:::::
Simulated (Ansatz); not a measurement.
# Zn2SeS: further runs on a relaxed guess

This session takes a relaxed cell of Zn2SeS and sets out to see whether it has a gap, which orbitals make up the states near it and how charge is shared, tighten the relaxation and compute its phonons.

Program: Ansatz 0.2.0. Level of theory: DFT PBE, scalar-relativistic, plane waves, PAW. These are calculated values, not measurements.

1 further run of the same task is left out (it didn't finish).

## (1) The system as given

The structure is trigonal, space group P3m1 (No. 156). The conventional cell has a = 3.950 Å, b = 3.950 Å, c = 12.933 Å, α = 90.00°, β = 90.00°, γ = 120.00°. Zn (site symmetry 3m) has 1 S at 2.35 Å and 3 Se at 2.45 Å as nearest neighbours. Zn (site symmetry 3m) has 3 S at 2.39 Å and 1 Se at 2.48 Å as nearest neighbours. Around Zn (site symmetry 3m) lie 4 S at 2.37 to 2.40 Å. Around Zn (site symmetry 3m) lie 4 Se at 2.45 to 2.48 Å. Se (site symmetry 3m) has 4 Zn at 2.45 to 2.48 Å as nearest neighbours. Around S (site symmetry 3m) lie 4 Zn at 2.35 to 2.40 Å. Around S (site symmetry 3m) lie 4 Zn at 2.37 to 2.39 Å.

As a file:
:::::

Work task:
Write out the whole listing again, keeping every character as it is.

Task response:
Simulated (Ansatz); not a measurement.
# Zn2SeS: further runs on a relaxed guess

This session takes a relaxed cell of Zn2SeS and sets out to see whether it has a gap, which orbitals make up the states near it and how charge is shared, tighten the relaxation and compute its phonons.

Program: Ansatz 0.2.0. Level of theory: DFT PBE, scalar-relativistic, plane waves, PAW. These are calculated values, not measurements.

1 further run of the same task is left out (it didn't finish).

## (1) The system as given

The structure is trigonal, space group P3m1 (No. 156). The conventional cell has a = 3.950 Å, b = 3.950 Å, c = 12.933 Å, α = 90.00°, β = 90.00°, γ = 120.00°. Zn (site symmetry 3m) has 1 S at 2.35 Å and 3 Se at 2.45 Å as nearest neighbours. Zn (site symmetry 3m) has 3 S at 2.39 Å and 1 Se at 2.48 Å as nearest neighbours. Around Zn (site symmetry 3m) lie 4 S at 2.37 to 2.40 Å. Around Zn (site symmetry 3m) lie 4 Se at 2.45 to 2.48 Å. Se (site symmetry 3m) has 4 Zn at 2.45 to 2.48 Å as nearest neighbours. Around S (site symmetry 3m) lie 4 Zn at 2.35 to 2.40 Å. Around S (site symmetry 3m) lie 4 Zn at 2.37 to 2.39 Å.

As a file:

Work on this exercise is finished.